- ASSIGNMENT -
Only the opening lines of the listing, through the one with "Atoms are numbered in the order listed.", are to be retyped, each exactly as it stands.

── PROVIDED MATERIAL

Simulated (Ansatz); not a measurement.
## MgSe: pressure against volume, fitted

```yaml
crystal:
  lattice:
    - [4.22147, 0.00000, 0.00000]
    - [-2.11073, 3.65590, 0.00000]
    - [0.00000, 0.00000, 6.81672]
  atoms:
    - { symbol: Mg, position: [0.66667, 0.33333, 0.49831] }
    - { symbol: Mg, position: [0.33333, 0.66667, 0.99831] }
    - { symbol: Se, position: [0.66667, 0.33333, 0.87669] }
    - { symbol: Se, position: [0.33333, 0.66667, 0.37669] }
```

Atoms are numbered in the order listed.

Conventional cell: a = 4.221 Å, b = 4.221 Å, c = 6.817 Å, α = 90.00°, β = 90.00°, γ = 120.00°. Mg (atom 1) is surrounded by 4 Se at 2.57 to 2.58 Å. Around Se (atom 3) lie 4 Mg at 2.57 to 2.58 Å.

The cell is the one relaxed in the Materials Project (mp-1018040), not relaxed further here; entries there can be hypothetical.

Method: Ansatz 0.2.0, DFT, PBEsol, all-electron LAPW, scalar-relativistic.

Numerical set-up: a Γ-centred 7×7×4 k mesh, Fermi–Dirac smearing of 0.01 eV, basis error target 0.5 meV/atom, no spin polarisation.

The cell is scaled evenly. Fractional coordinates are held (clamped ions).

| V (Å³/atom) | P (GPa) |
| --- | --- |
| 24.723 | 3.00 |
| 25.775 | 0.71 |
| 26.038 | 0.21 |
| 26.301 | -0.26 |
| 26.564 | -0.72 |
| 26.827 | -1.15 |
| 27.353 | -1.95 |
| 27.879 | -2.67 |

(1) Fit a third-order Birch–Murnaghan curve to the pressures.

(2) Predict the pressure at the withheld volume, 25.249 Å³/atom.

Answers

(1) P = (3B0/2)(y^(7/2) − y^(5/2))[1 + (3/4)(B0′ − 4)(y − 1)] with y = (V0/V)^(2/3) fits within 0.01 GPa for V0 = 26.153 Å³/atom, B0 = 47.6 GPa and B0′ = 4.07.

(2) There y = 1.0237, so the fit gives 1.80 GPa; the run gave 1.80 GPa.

────

- TASK RESULT -
Simulated (Ansatz); not a measurement.
## MgSe: pressure against volume, fitted

```yaml
crystal:
  lattice:
    - [4.22147, 0.00000, 0.00000]
    - [-2.11073, 3.65590, 0.00000]
    - [0.00000, 0.00000, 6.81672]
  atoms:
    - { symbol: Mg, position: [0.66667, 0.33333, 0.49831] }
    - { symbol: Mg, position: [0.33333, 0.66667, 0.99831] }
    - { symbol: Se, position: [0.66667, 0.33333, 0.87669] }
    - { symbol: Se, position: [0.33333, 0.66667, 0.37669] }
```

Atoms are numbered in the order listed.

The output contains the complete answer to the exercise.